Brief - Your task is to print the listing exactly as it stands.

Dataset -
Content starts

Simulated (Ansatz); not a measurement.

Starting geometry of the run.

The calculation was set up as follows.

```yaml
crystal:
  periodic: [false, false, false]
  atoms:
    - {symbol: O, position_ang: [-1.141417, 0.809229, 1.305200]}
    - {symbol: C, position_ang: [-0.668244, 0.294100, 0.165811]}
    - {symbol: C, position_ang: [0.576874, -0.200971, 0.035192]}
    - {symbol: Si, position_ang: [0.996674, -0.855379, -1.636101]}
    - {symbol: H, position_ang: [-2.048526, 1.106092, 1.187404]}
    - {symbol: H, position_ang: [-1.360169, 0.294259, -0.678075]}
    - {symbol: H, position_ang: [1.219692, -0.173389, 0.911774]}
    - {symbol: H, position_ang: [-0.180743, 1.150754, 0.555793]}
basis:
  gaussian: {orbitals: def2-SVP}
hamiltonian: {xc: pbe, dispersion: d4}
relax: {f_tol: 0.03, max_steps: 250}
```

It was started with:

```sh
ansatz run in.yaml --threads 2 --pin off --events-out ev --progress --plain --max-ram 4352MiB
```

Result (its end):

Content ends

Written solution -
Simulated (Ansatz); not a measurement.

Starting geometry of the run.

The calculation was set up as follows.

```yaml
crystal:
  periodic: [false, false, false]
  atoms:
    - {symbol: O, position_ang: [-1.141417, 0.809229, 1.305200]}
    - {symbol: C, position_ang: [-0.668244, 0.294100, 0.165811]}
    - {symbol: C, position_ang: [0.576874, -0.200971, 0.035192]}
    - {symbol: Si, position_ang: [0.996674, -0.855379, -1.636101]}
    - {symbol: H, position_ang: [-2.048526, 1.106092, 1.187404]}
    - {symbol: H, position_ang: [-1.360169, 0.294259, -0.678075]}
    - {symbol: H, position_ang: [1.219692, -0.173389, 0.911774]}
    - {symbol: H, position_ang: [-0.180743, 1.150754, 0.555793]}
basis:
  gaussian: {orbitals: def2-SVP}
hamiltonian: {xc: pbe, dispersion: d4}
relax: {f_tol: 0.03, max_steps: 250}
```

It was started with:

```sh
ansatz run in.yaml --threads 2 --pin off --events-out ev --progress --plain --max-ram 4352MiB
```

Result (its end):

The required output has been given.